Work instruction:
Your answer must be the full set of records, repeated exactly.

Record excerpts:
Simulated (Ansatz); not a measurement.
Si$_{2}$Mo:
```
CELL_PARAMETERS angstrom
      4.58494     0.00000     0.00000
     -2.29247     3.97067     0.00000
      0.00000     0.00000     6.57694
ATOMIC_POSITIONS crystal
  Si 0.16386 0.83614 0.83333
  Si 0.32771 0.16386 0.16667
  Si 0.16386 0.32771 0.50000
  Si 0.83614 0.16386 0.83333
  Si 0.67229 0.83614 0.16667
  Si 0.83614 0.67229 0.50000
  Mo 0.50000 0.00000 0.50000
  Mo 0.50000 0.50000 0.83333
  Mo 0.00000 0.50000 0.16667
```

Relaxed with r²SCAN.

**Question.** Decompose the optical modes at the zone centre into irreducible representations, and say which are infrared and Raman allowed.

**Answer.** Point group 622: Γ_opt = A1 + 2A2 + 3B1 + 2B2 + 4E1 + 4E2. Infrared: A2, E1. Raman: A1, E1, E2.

Written solution:
Simulated (Ansatz); not a measurement.
Si$_{2}$Mo:
```
CELL_PARAMETERS angstrom
      4.58494     0.00000     0.00000
     -2.29247     3.97067     0.00000
      0.00000     0.00000     6.57694
ATOMIC_POSITIONS crystal
  Si 0.16386 0.83614 0.83333
  Si 0.32771 0.16386 0.16667
  Si 0.16386 0.32771 0.50000
  Si 0.83614 0.16386 0.83333
  Si 0.67229 0.83614 0.16667
  Si 0.83614 0.67229 0.50000
  Mo 0.50000 0.00000 0.50000
  Mo 0.50000 0.50000 0.83333
  Mo 0.00000 0.50000 0.16667
```

Relaxed with r²SCAN.

**Question.** Decompose the optical modes at the zone centre into irreducible representations, and say which are infrared and Raman allowed.

**Answer.** Point group 622: Γ_opt = A1 + 2A2 + 3B1 + 2B2 + 4E1 + 4E2. Infrared: A2, E1. Raman: A1, E1, E2.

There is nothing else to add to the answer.